[Data records Boundary: Start]
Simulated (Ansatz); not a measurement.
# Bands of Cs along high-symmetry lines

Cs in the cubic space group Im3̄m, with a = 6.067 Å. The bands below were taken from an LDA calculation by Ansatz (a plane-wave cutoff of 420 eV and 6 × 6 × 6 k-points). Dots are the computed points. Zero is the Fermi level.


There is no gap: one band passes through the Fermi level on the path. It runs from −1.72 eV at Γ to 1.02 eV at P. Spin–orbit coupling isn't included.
[Data records Boundary: End]

Work order: Taking the records above, retype every line from the one with "# Bands of Cs along high-symmetry lines" down to the one with "Cs in the cubic", exactly and with nothing else.

Written solution:
# Bands of Cs along high-symmetry lines

Cs in the cubic space group Im3̄m, with a = 6.067 Å. The bands below were taken from an LDA calculation by Ansatz (a plane-wave cutoff of 420 eV and 6 × 6 × 6 k-points). Dots are the computed points. Zero is the Fermi level.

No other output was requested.